§ **ACTIVITY**: The line containing "## 1. The starting structure" marks the end: quote every line from the start of the records below through it, word for word.

══════════
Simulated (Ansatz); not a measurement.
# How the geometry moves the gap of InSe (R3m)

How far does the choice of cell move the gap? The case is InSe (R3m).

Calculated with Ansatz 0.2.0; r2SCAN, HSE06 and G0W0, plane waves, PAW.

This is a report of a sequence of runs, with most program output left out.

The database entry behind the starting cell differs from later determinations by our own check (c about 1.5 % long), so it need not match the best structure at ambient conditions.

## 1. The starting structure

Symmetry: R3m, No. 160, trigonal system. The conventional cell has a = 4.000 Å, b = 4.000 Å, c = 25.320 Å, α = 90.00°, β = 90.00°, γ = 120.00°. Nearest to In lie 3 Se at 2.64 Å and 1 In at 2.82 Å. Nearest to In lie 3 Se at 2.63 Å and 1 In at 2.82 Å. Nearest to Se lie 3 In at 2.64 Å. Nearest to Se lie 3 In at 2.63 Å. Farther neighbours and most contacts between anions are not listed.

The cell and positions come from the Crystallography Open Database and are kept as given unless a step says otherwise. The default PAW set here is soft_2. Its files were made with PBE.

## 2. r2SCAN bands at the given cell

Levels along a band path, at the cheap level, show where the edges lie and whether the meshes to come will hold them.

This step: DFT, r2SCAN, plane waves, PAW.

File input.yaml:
══════════

§ **EXERCISE OUTPUT**:
Simulated (Ansatz); not a measurement.
# How the geometry moves the gap of InSe (R3m)

How far does the choice of cell move the gap? The case is InSe (R3m).

Calculated with Ansatz 0.2.0; r2SCAN, HSE06 and G0W0, plane waves, PAW.

This is a report of a sequence of runs, with most program output left out.

The database entry behind the starting cell differs from later determinations by our own check (c about 1.5 % long), so it need not match the best structure at ambient conditions.

## 1. The starting structure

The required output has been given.